# Provided data:
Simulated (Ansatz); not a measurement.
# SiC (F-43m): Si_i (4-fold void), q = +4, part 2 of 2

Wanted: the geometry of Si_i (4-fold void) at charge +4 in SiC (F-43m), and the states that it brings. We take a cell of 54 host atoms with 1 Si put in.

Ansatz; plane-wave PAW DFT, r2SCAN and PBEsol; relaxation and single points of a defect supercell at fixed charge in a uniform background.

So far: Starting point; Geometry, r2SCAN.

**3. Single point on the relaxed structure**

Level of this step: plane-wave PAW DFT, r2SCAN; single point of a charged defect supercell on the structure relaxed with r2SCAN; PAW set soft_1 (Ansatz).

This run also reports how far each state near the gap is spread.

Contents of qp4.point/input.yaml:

# Activity:
The records above should be reproduced in full, exactly as they read.

# Answer space:
Simulated (Ansatz); not a measurement.
# SiC (F-43m): Si_i (4-fold void), q = +4, part 2 of 2

Wanted: the geometry of Si_i (4-fold void) at charge +4 in SiC (F-43m), and the states that it brings. We take a cell of 54 host atoms with 1 Si put in.

Ansatz; plane-wave PAW DFT, r2SCAN and PBEsol; relaxation and single points of a defect supercell at fixed charge in a uniform background.

So far: Starting point; Geometry, r2SCAN.

**3. Single point on the relaxed structure**

Level of this step: plane-wave PAW DFT, r2SCAN; single point of a charged defect supercell on the structure relaxed with r2SCAN; PAW set soft_1 (Ansatz).

This run also reports how far each state near the gap is spread.

Contents of qp4.point/input.yaml:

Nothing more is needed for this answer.